### Required action
Everything in the data below is left aside except the lines from the one containing "The questions are" through the one containing "H8 | 0.24 |"; repeat those exactly.

**** Records supplied

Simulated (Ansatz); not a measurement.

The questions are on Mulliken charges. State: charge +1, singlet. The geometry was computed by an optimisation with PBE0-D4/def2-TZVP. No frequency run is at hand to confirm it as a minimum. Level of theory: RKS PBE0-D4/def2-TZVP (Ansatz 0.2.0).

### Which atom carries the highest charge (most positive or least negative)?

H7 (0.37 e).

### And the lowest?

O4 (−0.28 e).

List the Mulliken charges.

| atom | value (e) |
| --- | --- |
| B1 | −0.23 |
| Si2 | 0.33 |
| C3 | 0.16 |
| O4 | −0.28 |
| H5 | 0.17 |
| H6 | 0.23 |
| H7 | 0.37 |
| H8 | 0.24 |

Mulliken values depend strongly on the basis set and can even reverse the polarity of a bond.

********

### Answer space
The questions are on Mulliken charges. State: charge +1, singlet. The geometry was computed by an optimisation with PBE0-D4/def2-TZVP. No frequency run is at hand to confirm it as a minimum. Level of theory: RKS PBE0-D4/def2-TZVP (Ansatz 0.2.0).

### Which atom carries the highest charge (most positive or least negative)?

H7 (0.37 e).

### And the lowest?

O4 (−0.28 e).

List the Mulliken charges.

| atom | value (e) |
| --- | --- |
| B1 | −0.23 |
| Si2 | 0.33 |
| C3 | 0.16 |
| O4 | −0.28 |
| H5 | 0.17 |
| H6 | 0.23 |
| H7 | 0.37 |
| H8 | 0.24 |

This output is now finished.